• _DATASET CONTENT_
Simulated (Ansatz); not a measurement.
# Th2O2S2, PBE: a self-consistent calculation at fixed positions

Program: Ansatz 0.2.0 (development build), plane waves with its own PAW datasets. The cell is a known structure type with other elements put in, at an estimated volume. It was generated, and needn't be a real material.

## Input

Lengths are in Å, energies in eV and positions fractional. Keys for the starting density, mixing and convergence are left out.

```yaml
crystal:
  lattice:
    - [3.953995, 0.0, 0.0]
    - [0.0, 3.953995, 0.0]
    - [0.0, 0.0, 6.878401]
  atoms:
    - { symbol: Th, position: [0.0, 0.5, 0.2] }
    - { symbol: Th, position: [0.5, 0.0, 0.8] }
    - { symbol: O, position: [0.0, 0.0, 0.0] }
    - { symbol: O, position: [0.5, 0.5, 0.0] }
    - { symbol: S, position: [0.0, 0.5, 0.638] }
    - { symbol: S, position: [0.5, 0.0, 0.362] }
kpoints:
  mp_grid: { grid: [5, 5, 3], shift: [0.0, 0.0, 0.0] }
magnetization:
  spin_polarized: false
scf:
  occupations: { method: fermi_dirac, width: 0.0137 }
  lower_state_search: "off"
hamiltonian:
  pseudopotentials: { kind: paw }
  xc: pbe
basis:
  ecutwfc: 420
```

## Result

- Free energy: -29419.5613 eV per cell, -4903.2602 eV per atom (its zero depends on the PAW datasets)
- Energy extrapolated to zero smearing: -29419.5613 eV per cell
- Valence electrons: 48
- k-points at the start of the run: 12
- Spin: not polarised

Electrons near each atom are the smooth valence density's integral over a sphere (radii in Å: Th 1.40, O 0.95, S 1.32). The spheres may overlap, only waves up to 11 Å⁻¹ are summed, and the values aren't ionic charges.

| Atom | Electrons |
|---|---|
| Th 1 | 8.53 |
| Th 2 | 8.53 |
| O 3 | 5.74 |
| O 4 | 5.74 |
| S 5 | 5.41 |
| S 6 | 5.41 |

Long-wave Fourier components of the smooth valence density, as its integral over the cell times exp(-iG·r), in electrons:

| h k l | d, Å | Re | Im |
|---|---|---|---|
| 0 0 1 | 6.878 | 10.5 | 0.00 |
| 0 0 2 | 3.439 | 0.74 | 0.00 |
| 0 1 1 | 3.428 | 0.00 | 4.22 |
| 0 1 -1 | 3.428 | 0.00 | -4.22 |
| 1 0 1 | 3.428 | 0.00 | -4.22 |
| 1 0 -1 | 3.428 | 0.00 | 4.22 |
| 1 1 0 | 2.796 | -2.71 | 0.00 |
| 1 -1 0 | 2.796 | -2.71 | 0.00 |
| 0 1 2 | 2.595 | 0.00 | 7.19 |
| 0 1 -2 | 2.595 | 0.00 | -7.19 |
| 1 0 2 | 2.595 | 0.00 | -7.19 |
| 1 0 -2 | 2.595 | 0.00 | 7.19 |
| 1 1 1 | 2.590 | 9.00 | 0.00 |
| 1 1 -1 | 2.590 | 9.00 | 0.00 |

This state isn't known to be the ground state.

• _EXERCISE_
From the first line of the data above through the line containing "S 6 | 5.41 |", repeat each line exactly, and add nothing.

• _WRITTEN SOLUTION_
Simulated (Ansatz); not a measurement.
# Th2O2S2, PBE: a self-consistent calculation at fixed positions

Program: Ansatz 0.2.0 (development build), plane waves with its own PAW datasets. The cell is a known structure type with other elements put in, at an estimated volume. It was generated, and needn't be a real material.

## Input

Lengths are in Å, energies in eV and positions fractional. Keys for the starting density, mixing and convergence are left out.

```yaml
crystal:
  lattice:
    - [3.953995, 0.0, 0.0]
    - [0.0, 3.953995, 0.0]
    - [0.0, 0.0, 6.878401]
  atoms:
    - { symbol: Th, position: [0.0, 0.5, 0.2] }
    - { symbol: Th, position: [0.5, 0.0, 0.8] }
    - { symbol: O, position: [0.0, 0.0, 0.0] }
    - { symbol: O, position: [0.5, 0.5, 0.0] }
    - { symbol: S, position: [0.0, 0.5, 0.638] }
    - { symbol: S, position: [0.5, 0.0, 0.362] }
kpoints:
  mp_grid: { grid: [5, 5, 3], shift: [0.0, 0.0, 0.0] }
magnetization:
  spin_polarized: false
scf:
  occupations: { method: fermi_dirac, width: 0.0137 }
  lower_state_search: "off"
hamiltonian:
  pseudopotentials: { kind: paw }
  xc: pbe
basis:
  ecutwfc: 420
```

## Result

- Free energy: -29419.5613 eV per cell, -4903.2602 eV per atom (its zero depends on the PAW datasets)
- Energy extrapolated to zero smearing: -29419.5613 eV per cell
- Valence electrons: 48
- k-points at the start of the run: 12
- Spin: not polarised

Electrons near each atom are the smooth valence density's integral over a sphere (radii in Å: Th 1.40, O 0.95, S 1.32). The spheres may overlap, only waves up to 11 Å⁻¹ are summed, and the values aren't ionic charges.

| Atom | Electrons |
|---|---|
| Th 1 | 8.53 |
| Th 2 | 8.53 |
| O 3 | 5.74 |
| O 4 | 5.74 |
| S 5 | 5.41 |
| S 6 | 5.41 |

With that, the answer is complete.